RECORDED DATA:
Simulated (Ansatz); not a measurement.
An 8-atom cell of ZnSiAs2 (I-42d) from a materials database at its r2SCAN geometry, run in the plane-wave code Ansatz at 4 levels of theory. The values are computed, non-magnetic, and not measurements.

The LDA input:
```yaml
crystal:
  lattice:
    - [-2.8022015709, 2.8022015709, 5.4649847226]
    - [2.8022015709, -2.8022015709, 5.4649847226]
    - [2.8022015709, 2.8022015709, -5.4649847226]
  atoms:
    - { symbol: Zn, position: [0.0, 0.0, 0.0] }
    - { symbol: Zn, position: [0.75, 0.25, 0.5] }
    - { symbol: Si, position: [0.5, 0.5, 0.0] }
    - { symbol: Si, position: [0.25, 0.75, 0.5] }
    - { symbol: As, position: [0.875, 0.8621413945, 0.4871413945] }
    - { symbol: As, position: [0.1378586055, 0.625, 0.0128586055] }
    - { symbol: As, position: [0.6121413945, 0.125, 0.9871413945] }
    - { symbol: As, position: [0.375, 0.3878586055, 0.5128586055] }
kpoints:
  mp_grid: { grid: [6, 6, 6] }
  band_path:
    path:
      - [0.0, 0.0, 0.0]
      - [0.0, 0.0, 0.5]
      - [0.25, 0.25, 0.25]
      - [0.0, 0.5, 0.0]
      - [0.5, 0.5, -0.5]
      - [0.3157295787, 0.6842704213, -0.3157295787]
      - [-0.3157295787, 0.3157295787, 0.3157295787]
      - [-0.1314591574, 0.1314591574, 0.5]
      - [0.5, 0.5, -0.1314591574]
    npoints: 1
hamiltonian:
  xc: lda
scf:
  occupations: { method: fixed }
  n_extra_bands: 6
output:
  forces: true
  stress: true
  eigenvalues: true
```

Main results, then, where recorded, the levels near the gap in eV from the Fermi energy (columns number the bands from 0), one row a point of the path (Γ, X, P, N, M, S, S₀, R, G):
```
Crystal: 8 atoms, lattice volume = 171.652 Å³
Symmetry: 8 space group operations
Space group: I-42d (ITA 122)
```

WORK INSTRUCTION: The reply should hold only the lines from the top of the records through the line that has "An 8-atom cell", each one exact.

EXERCISE ANSWER:
Simulated (Ansatz); not a measurement.
An 8-atom cell of ZnSiAs2 (I-42d) from a materials database at its r2SCAN geometry, run in the plane-wave code Ansatz at 4 levels of theory. The values are computed, non-magnetic, and not measurements.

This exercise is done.